ACTION ITEM
What you return must be every line from the beginning of the data through the line holding "mesh: 5 × 5 × 5", unchanged.

PROVIDED MATERIAL

▬▬▬▬▬▬▬▬▬▬

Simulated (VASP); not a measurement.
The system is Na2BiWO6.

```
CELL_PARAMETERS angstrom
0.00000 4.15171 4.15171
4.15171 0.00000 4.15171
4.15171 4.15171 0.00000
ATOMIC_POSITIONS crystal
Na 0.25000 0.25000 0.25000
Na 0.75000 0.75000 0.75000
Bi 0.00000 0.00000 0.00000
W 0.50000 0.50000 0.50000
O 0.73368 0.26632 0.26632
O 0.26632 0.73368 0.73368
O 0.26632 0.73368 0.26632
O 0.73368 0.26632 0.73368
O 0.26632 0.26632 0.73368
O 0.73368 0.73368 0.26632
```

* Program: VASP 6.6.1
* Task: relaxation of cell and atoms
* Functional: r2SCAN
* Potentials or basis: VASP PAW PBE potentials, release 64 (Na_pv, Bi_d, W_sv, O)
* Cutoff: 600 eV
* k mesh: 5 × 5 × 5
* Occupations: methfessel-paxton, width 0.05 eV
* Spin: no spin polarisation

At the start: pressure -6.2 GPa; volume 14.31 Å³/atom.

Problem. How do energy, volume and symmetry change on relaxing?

▬▬▬▬▬▬▬▬▬▬

WORKED SOLUTION
Simulated (VASP); not a measurement.
The system is Na2BiWO6.

```
CELL_PARAMETERS angstrom
0.00000 4.15171 4.15171
4.15171 0.00000 4.15171
4.15171 4.15171 0.00000
ATOMIC_POSITIONS crystal
Na 0.25000 0.25000 0.25000
Na 0.75000 0.75000 0.75000
Bi 0.00000 0.00000 0.00000
W 0.50000 0.50000 0.50000
O 0.73368 0.26632 0.26632
O 0.26632 0.73368 0.73368
O 0.26632 0.73368 0.26632
O 0.73368 0.26632 0.73368
O 0.26632 0.26632 0.73368
O 0.73368 0.73368 0.26632
```

* Program: VASP 6.6.1
* Task: relaxation of cell and atoms
* Functional: r2SCAN
* Potentials or basis: VASP PAW PBE potentials, release 64 (Na_pv, Bi_d, W_sv, O)
* Cutoff: 600 eV
* k mesh: 5 × 5 × 5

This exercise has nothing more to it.